Information provided >>

========================================================================

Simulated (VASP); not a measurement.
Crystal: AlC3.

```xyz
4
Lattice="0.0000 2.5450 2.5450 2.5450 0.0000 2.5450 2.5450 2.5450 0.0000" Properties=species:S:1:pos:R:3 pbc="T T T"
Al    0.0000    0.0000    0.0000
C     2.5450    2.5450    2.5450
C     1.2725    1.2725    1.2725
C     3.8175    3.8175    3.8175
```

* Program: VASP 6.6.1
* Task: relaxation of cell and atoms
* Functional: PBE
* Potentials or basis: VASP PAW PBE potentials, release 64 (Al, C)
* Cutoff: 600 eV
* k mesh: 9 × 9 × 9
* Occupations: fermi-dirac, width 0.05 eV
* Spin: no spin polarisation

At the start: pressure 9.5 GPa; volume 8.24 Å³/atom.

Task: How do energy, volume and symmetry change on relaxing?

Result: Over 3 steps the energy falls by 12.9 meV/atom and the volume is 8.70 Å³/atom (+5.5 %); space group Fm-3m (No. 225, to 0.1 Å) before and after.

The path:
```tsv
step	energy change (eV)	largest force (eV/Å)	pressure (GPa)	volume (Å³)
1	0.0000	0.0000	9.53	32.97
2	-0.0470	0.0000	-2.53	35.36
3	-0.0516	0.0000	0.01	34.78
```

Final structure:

========================================================================

Brief >> Transcribe the opening lines of the listing exactly, please. Stop after the line that contains "Cutoff: 600 eV".

Exercise answer >>
Simulated (VASP); not a measurement.
Crystal: AlC3.

```xyz
4
Lattice="0.0000 2.5450 2.5450 2.5450 0.0000 2.5450 2.5450 2.5450 0.0000" Properties=species:S:1:pos:R:3 pbc="T T T"
Al    0.0000    0.0000    0.0000
C     2.5450    2.5450    2.5450
C     1.2725    1.2725    1.2725
C     3.8175    3.8175    3.8175
```

* Program: VASP 6.6.1
* Task: relaxation of cell and atoms
* Functional: PBE
* Potentials or basis: VASP PAW PBE potentials, release 64 (Al, C)
* Cutoff: 600 eV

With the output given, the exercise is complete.